## DATA:
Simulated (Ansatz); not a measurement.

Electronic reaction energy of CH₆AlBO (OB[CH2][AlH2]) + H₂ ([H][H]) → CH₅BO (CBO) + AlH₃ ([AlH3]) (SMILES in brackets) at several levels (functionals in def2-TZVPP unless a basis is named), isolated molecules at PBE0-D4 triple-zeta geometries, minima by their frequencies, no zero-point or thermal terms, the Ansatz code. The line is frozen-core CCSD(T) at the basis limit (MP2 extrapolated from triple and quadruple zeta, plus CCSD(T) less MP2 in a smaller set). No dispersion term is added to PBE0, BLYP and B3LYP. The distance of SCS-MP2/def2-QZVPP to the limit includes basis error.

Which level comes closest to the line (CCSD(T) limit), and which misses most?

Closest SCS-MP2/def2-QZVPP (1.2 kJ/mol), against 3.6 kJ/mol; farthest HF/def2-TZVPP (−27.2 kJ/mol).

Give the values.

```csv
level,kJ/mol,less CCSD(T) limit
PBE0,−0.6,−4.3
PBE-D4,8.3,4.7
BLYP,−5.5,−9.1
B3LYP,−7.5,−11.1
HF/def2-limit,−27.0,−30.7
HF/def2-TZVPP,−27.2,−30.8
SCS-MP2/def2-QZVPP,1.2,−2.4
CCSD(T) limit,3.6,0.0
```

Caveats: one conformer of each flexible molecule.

## WORK ITEM:
From the opening line of the data above through the line holding "Electronic reaction energy", give every line again exactly as it stands.

## WRITTEN RESPONSE:
Simulated (Ansatz); not a measurement.

Electronic reaction energy of CH₆AlBO (OB[CH2][AlH2]) + H₂ ([H][H]) → CH₅BO (CBO) + AlH₃ ([AlH3]) (SMILES in brackets) at several levels (functionals in def2-TZVPP unless a basis is named), isolated molecules at PBE0-D4 triple-zeta geometries, minima by their frequencies, no zero-point or thermal terms, the Ansatz code. The line is frozen-core CCSD(T) at the basis limit (MP2 extrapolated from triple and quadruple zeta, plus CCSD(T) less MP2 in a smaller set). No dispersion term is added to PBE0, BLYP and B3LYP. The distance of SCS-MP2/def2-QZVPP to the limit includes basis error.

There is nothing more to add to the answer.